• **Work request**: In the listing below, every entry should be duplicated exactly.

• **Data excerpts**:
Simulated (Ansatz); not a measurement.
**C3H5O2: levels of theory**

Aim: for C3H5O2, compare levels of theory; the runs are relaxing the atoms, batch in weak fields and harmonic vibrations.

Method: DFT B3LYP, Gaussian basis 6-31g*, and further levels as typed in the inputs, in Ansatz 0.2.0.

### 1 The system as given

• **Answer box**:
Simulated (Ansatz); not a measurement.
**C3H5O2: levels of theory**

Aim: for C3H5O2, compare levels of theory; the runs are relaxing the atoms, batch in weak fields and harmonic vibrations.

Method: DFT B3LYP, Gaussian basis 6-31g*, and further levels as typed in the inputs, in Ansatz 0.2.0.

### 1 The system as given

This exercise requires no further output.